**Work item:** Set down a word-for-word copy of the data below, limited to the lines from the first through the line with "POTCAR, in this".

====== Extracted entries

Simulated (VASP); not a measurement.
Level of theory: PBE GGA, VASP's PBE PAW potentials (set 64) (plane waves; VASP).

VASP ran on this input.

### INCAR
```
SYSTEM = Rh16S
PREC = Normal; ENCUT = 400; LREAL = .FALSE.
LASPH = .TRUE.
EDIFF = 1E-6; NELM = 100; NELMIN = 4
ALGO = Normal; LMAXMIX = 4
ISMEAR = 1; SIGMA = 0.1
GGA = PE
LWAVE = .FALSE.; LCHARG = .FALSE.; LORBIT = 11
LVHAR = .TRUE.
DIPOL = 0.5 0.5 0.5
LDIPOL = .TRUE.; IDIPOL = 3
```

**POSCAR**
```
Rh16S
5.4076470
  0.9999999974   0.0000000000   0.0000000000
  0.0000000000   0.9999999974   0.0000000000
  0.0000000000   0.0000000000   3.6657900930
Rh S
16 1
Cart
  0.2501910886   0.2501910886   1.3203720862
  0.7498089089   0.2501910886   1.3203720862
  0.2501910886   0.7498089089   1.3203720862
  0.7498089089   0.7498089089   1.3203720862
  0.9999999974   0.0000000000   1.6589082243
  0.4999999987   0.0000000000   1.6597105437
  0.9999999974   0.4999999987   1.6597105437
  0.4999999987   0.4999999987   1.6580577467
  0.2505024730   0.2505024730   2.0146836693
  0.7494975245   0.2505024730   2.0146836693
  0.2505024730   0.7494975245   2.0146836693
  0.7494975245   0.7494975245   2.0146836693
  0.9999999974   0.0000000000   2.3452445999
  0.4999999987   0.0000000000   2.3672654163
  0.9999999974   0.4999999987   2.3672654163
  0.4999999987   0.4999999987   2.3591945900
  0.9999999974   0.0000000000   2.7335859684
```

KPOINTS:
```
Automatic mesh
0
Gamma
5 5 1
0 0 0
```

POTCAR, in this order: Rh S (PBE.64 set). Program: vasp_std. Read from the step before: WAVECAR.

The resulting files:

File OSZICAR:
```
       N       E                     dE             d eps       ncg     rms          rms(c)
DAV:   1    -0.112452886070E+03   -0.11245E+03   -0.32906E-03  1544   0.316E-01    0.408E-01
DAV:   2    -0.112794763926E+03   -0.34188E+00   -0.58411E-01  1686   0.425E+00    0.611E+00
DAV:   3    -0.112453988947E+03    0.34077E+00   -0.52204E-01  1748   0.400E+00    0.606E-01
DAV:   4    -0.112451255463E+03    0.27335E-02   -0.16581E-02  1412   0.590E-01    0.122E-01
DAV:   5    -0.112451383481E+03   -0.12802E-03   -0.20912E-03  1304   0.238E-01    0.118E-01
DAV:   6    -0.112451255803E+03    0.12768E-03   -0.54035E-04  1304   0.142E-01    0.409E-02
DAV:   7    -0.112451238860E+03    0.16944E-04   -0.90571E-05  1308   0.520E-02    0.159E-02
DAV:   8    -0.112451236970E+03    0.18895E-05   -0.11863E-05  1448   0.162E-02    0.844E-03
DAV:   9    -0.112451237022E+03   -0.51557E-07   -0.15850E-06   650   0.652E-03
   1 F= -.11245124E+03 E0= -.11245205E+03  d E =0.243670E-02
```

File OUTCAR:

============

**Exercise solution:**
Simulated (VASP); not a measurement.
Level of theory: PBE GGA, VASP's PBE PAW potentials (set 64) (plane waves; VASP).

VASP ran on this input.

### INCAR
```
SYSTEM = Rh16S
PREC = Normal; ENCUT = 400; LREAL = .FALSE.
LASPH = .TRUE.
EDIFF = 1E-6; NELM = 100; NELMIN = 4
ALGO = Normal; LMAXMIX = 4
ISMEAR = 1; SIGMA = 0.1
GGA = PE
LWAVE = .FALSE.; LCHARG = .FALSE.; LORBIT = 11
LVHAR = .TRUE.
DIPOL = 0.5 0.5 0.5
LDIPOL = .TRUE.; IDIPOL = 3
```

**POSCAR**
```
Rh16S
5.4076470
  0.9999999974   0.0000000000   0.0000000000
  0.0000000000   0.9999999974   0.0000000000
  0.0000000000   0.0000000000   3.6657900930
Rh S
16 1
Cart
  0.2501910886   0.2501910886   1.3203720862
  0.7498089089   0.2501910886   1.3203720862
  0.2501910886   0.7498089089   1.3203720862
  0.7498089089   0.7498089089   1.3203720862
  0.9999999974   0.0000000000   1.6589082243
  0.4999999987   0.0000000000   1.6597105437
  0.9999999974   0.4999999987   1.6597105437
  0.4999999987   0.4999999987   1.6580577467
  0.2505024730   0.2505024730   2.0146836693
  0.7494975245   0.2505024730   2.0146836693
  0.2505024730   0.7494975245   2.0146836693
  0.7494975245   0.7494975245   2.0146836693
  0.9999999974   0.0000000000   2.3452445999
  0.4999999987   0.0000000000   2.3672654163
  0.9999999974   0.4999999987   2.3672654163
  0.4999999987   0.4999999987   2.3591945900
  0.9999999974   0.0000000000   2.7335859684
```

KPOINTS:
```
Automatic mesh
0
Gamma
5 5 1
0 0 0
```

POTCAR, in this order: Rh S (PBE.64 set). Program: vasp_std. Read from the step before: WAVECAR.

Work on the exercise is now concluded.